[Start of section]
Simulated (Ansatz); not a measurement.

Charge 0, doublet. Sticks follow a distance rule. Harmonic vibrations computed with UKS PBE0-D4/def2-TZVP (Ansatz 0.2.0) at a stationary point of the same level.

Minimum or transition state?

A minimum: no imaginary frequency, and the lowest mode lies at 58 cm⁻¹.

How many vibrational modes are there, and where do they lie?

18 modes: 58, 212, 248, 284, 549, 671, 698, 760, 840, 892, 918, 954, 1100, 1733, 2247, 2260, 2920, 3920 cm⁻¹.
[End of section]

▶ [Work instruction]:
Find where the line with "A minimum: no" sits in the material above, then copy exactly from it through the line with "How many vibrational". Add no other line.

▶ [Written reply]:
A minimum: no imaginary frequency, and the lowest mode lies at 58 cm⁻¹.

How many vibrational modes are there, and where do they lie?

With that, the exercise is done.